• Work item: Would you transcribe all of the entries that follow, word for word?

== Segment start ==
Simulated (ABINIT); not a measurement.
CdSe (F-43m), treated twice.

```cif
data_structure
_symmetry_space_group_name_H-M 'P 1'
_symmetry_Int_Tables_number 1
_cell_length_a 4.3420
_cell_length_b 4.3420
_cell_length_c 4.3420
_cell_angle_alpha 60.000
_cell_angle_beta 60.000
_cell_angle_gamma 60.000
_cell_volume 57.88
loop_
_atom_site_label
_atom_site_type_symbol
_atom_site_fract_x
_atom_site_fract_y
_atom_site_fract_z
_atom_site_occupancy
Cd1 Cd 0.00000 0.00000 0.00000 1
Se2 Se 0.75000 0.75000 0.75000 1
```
== Segment end ==

• Task solution:
Simulated (ABINIT); not a measurement.
CdSe (F-43m), treated twice.

```cif
data_structure
_symmetry_space_group_name_H-M 'P 1'
_symmetry_Int_Tables_number 1
_cell_length_a 4.3420
_cell_length_b 4.3420
_cell_length_c 4.3420
_cell_angle_alpha 60.000
_cell_angle_beta 60.000
_cell_angle_gamma 60.000
_cell_volume 57.88
loop_
_atom_site_label
_atom_site_type_symbol
_atom_site_fract_x
_atom_site_fract_y
_atom_site_fract_z
_atom_site_occupancy
Cd1 Cd 0.00000 0.00000 0.00000 1
Se2 Se 0.75000 0.75000 0.75000 1
```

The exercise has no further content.